******************************
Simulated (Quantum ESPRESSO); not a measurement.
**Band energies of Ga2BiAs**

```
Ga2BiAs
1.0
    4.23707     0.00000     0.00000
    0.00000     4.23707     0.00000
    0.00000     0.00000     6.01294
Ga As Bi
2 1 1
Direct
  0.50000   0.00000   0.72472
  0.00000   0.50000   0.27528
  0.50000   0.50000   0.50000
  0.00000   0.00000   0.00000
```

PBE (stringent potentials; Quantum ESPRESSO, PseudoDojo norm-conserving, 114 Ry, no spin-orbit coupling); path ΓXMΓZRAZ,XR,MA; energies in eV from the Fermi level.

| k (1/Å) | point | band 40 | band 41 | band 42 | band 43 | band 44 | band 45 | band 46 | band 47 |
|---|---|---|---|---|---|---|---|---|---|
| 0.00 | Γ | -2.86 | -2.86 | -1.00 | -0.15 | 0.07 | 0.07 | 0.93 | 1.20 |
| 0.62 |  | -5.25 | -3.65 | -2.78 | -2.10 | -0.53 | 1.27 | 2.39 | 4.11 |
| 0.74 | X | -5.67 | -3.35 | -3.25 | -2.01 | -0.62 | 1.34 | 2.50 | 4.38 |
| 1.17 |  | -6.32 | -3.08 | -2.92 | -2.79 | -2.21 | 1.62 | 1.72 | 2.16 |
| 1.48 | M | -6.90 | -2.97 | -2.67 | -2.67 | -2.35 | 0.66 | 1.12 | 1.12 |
******************************

» Work instruction
Give again, unchanged, the lines running from the top of the material above through the line that has "1.72 | 2.16 |", and nothing more.

» Problem solution
Simulated (Quantum ESPRESSO); not a measurement.
**Band energies of Ga2BiAs**

```
Ga2BiAs
1.0
    4.23707     0.00000     0.00000
    0.00000     4.23707     0.00000
    0.00000     0.00000     6.01294
Ga As Bi
2 1 1
Direct
  0.50000   0.00000   0.72472
  0.00000   0.50000   0.27528
  0.50000   0.50000   0.50000
  0.00000   0.00000   0.00000
```

PBE (stringent potentials; Quantum ESPRESSO, PseudoDojo norm-conserving, 114 Ry, no spin-orbit coupling); path ΓXMΓZRAZ,XR,MA; energies in eV from the Fermi level.

| k (1/Å) | point | band 40 | band 41 | band 42 | band 43 | band 44 | band 45 | band 46 | band 47 |
|---|---|---|---|---|---|---|---|---|---|
| 0.00 | Γ | -2.86 | -2.86 | -1.00 | -0.15 | 0.07 | 0.07 | 0.93 | 1.20 |
| 0.62 |  | -5.25 | -3.65 | -2.78 | -2.10 | -0.53 | 1.27 | 2.39 | 4.11 |
| 0.74 | X | -5.67 | -3.35 | -3.25 | -2.01 | -0.62 | 1.34 | 2.50 | 4.38 |
| 1.17 |  | -6.32 | -3.08 | -2.92 | -2.79 | -2.21 | 1.62 | 1.72 | 2.16 |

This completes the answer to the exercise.